● **Information supplied**
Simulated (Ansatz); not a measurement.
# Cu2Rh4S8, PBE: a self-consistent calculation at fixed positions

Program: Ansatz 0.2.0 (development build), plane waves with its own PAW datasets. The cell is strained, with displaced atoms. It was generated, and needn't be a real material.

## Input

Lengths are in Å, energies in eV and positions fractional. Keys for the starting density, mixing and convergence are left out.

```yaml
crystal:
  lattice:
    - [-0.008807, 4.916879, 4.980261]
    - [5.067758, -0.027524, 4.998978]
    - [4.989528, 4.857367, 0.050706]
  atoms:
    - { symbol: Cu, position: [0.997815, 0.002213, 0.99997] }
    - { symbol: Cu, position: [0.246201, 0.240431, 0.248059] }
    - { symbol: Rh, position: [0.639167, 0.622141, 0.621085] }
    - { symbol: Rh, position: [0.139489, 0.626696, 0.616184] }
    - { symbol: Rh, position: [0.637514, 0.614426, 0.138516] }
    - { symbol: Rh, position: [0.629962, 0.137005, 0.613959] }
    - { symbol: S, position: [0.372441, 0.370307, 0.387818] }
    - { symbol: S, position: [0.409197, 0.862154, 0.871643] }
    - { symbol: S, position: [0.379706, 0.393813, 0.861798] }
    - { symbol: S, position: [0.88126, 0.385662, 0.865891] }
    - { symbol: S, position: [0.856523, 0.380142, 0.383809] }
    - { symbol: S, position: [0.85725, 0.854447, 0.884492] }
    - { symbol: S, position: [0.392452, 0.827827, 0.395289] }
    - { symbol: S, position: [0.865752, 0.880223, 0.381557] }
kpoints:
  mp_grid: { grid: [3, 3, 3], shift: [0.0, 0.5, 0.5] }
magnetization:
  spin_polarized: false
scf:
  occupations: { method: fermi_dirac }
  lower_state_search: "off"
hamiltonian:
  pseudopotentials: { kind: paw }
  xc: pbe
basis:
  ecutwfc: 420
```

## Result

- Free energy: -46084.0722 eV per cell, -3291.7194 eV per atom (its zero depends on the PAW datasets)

● **Exercise**
Quote in full each line from the top of the records above through the line with "# Cu2Rh4S8, PBE: a"; stop after that line.

● **Worked solution**
Simulated (Ansatz); not a measurement.
# Cu2Rh4S8, PBE: a self-consistent calculation at fixed positions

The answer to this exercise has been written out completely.